---+---

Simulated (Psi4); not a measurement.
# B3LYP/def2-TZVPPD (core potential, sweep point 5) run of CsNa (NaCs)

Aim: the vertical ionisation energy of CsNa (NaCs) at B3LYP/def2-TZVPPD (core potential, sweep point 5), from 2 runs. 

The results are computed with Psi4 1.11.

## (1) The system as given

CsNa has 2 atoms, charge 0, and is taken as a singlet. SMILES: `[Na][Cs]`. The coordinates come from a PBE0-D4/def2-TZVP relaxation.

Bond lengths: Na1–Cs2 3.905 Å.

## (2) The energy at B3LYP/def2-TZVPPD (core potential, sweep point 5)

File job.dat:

---+---

> [Assignment] Begin with the first line of the records and finish with the line containing "Bond lengths: Na1–Cs2 3.905 Å.". Reproduce those lines exactly, both ends included, and nothing else.

> [Exercise solution]
Simulated (Psi4); not a measurement.
# B3LYP/def2-TZVPPD (core potential, sweep point 5) run of CsNa (NaCs)

Aim: the vertical ionisation energy of CsNa (NaCs) at B3LYP/def2-TZVPPD (core potential, sweep point 5), from 2 runs. 

The results are computed with Psi4 1.11.

## (1) The system as given

CsNa has 2 atoms, charge 0, and is taken as a singlet. SMILES: `[Na][Cs]`. The coordinates come from a PBE0-D4/def2-TZVP relaxation.

Bond lengths: Na1–Cs2 3.905 Å.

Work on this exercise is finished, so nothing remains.